## Work order
Exactly the lines from the beginning of the material to the line with "## (1) The starting structure" are to be repeated, both ends included.

-- Study material follows --
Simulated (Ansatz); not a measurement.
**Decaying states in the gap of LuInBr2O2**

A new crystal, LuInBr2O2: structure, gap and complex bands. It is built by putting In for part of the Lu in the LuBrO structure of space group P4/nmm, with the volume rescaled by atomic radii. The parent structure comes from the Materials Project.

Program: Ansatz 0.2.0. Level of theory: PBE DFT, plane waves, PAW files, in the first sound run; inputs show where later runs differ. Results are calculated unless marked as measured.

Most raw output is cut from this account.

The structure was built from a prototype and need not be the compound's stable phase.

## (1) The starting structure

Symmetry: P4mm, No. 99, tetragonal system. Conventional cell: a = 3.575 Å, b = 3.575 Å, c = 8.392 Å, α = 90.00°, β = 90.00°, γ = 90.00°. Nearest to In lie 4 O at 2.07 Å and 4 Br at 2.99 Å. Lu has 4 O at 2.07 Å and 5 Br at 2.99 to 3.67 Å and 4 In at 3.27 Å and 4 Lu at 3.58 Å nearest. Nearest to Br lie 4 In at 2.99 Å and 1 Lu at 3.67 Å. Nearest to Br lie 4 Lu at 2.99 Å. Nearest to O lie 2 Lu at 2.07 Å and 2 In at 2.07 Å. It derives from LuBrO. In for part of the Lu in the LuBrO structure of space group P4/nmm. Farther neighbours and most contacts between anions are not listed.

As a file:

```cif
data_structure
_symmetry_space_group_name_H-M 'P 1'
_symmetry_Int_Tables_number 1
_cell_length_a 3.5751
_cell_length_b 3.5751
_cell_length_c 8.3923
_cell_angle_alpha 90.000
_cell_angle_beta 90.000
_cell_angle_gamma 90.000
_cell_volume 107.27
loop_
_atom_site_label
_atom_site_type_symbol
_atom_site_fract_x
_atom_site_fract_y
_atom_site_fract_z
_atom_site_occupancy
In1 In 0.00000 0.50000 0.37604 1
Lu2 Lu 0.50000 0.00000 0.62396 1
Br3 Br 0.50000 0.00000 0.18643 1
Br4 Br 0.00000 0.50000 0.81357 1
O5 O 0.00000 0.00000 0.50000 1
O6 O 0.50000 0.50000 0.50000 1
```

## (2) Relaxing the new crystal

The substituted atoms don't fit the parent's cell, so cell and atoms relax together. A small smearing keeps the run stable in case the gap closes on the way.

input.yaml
-- Study material concluded --

## Response area
Simulated (Ansatz); not a measurement.
**Decaying states in the gap of LuInBr2O2**

A new crystal, LuInBr2O2: structure, gap and complex bands. It is built by putting In for part of the Lu in the LuBrO structure of space group P4/nmm, with the volume rescaled by atomic radii. The parent structure comes from the Materials Project.

Program: Ansatz 0.2.0. Level of theory: PBE DFT, plane waves, PAW files, in the first sound run; inputs show where later runs differ. Results are calculated unless marked as measured.

Most raw output is cut from this account.

The structure was built from a prototype and need not be the compound's stable phase.

## (1) The starting structure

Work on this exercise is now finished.